### EXERCISE
Begin with the first line of the entries below and reproduce each line exactly, ending with the line that holds "POTCAR, in this".

Top of INFORMATION PROVIDED

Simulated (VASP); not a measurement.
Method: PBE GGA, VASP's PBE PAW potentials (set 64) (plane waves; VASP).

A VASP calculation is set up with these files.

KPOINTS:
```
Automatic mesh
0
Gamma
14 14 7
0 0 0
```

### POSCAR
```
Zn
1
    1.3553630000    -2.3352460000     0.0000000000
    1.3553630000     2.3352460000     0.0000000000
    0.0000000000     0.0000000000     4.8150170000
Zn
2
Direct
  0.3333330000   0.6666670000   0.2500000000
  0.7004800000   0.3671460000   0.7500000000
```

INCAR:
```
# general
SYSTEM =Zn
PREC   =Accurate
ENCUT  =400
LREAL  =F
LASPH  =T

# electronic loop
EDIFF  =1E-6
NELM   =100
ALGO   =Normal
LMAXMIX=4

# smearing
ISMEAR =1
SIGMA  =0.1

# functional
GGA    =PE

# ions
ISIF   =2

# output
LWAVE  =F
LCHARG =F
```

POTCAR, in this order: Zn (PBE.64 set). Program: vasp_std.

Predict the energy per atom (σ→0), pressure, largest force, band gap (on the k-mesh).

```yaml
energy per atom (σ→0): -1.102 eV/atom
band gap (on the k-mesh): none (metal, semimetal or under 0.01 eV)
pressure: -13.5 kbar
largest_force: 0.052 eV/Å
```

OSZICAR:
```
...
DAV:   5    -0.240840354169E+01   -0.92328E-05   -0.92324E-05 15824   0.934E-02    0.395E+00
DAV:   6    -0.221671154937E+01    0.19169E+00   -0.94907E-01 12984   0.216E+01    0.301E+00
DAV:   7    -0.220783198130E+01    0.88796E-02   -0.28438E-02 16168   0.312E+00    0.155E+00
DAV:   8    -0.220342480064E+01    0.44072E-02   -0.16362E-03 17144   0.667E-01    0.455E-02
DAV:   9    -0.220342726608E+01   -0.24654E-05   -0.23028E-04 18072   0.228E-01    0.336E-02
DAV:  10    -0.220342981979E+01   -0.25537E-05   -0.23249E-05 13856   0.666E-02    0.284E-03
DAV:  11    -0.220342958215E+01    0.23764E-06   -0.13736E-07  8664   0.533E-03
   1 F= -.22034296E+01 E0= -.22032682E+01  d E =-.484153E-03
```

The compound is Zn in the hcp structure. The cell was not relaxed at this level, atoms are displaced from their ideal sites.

Bottom of INFORMATION PROVIDED

### TASK RESULT
Simulated (VASP); not a measurement.
Method: PBE GGA, VASP's PBE PAW potentials (set 64) (plane waves; VASP).

A VASP calculation is set up with these files.

KPOINTS:
```
Automatic mesh
0
Gamma
14 14 7
0 0 0
```

### POSCAR
```
Zn
1
    1.3553630000    -2.3352460000     0.0000000000
    1.3553630000     2.3352460000     0.0000000000
    0.0000000000     0.0000000000     4.8150170000
Zn
2
Direct
  0.3333330000   0.6666670000   0.2500000000
  0.7004800000   0.3671460000   0.7500000000
```

INCAR:
```
# general
SYSTEM =Zn
PREC   =Accurate
ENCUT  =400
LREAL  =F
LASPH  =T

# electronic loop
EDIFF  =1E-6
NELM   =100
ALGO   =Normal
LMAXMIX=4

# smearing
ISMEAR =1
SIGMA  =0.1

# functional
GGA    =PE

# ions
ISIF   =2

# output
LWAVE  =F
LCHARG =F
```

POTCAR, in this order: Zn (PBE.64 set). Program: vasp_std.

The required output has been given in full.